----------------
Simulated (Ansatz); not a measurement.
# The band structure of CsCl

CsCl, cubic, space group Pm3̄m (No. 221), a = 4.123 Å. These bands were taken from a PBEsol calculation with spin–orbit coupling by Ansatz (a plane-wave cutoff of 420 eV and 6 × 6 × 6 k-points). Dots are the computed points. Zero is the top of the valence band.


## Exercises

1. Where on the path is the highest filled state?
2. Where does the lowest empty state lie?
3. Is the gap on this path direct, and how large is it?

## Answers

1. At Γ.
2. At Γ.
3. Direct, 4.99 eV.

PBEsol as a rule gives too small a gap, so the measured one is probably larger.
----------------

*EXERCISE*:
The reply should hold only the lines from the beginning of the listing to the line with "3. Direct, 4.99 eV.", both ends included, unchanged.

*WORKED SOLUTION*:
Simulated (Ansatz); not a measurement.
# The band structure of CsCl

CsCl, cubic, space group Pm3̄m (No. 221), a = 4.123 Å. These bands were taken from a PBEsol calculation with spin–orbit coupling by Ansatz (a plane-wave cutoff of 420 eV and 6 × 6 × 6 k-points). Dots are the computed points. Zero is the top of the valence band.


## Exercises

1. Where on the path is the highest filled state?
2. Where does the lowest empty state lie?
3. Is the gap on this path direct, and how large is it?

## Answers

1. At Γ.
2. At Γ.
3. Direct, 4.99 eV.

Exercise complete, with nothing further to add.